*EXCERPTED RECORDS*:
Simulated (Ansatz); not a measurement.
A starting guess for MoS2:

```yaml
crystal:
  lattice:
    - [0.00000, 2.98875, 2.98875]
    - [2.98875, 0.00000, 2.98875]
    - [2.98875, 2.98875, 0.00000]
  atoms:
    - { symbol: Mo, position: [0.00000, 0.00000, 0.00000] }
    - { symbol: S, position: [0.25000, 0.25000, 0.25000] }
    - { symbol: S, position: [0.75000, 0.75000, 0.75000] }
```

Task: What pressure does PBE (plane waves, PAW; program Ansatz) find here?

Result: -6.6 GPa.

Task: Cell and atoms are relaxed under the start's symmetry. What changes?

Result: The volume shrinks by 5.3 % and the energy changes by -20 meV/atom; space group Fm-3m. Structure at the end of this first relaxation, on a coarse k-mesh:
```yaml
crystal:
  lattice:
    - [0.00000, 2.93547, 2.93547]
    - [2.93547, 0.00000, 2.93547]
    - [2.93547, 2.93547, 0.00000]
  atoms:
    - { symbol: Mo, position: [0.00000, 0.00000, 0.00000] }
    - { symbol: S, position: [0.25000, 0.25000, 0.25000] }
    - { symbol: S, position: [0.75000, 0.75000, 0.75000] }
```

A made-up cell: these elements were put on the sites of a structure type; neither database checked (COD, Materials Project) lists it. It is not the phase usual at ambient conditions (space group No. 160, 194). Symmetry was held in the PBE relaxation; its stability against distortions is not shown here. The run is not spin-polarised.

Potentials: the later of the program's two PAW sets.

*EXERCISE*: Through the line that holds "A made-up cell: these", repeat the material above exactly, starting at its first line.

*WRITTEN ANSWER*:
Simulated (Ansatz); not a measurement.
A starting guess for MoS2:

```yaml
crystal:
  lattice:
    - [0.00000, 2.98875, 2.98875]
    - [2.98875, 0.00000, 2.98875]
    - [2.98875, 2.98875, 0.00000]
  atoms:
    - { symbol: Mo, position: [0.00000, 0.00000, 0.00000] }
    - { symbol: S, position: [0.25000, 0.25000, 0.25000] }
    - { symbol: S, position: [0.75000, 0.75000, 0.75000] }
```

Task: What pressure does PBE (plane waves, PAW; program Ansatz) find here?

Result: -6.6 GPa.

Task: Cell and atoms are relaxed under the start's symmetry. What changes?

Result: The volume shrinks by 5.3 % and the energy changes by -20 meV/atom; space group Fm-3m. Structure at the end of this first relaxation, on a coarse k-mesh:
```yaml
crystal:
  lattice:
    - [0.00000, 2.93547, 2.93547]
    - [2.93547, 0.00000, 2.93547]
    - [2.93547, 2.93547, 0.00000]
  atoms:
    - { symbol: Mo, position: [0.00000, 0.00000, 0.00000] }
    - { symbol: S, position: [0.25000, 0.25000, 0.25000] }
    - { symbol: S, position: [0.75000, 0.75000, 0.75000] }
```

A made-up cell: these elements were put on the sites of a structure type; neither database checked (COD, Materials Project) lists it. It is not the phase usual at ambient conditions (space group No. 160, 194). Symmetry was held in the PBE relaxation; its stability against distortions is not shown here. The run is not spin-polarised.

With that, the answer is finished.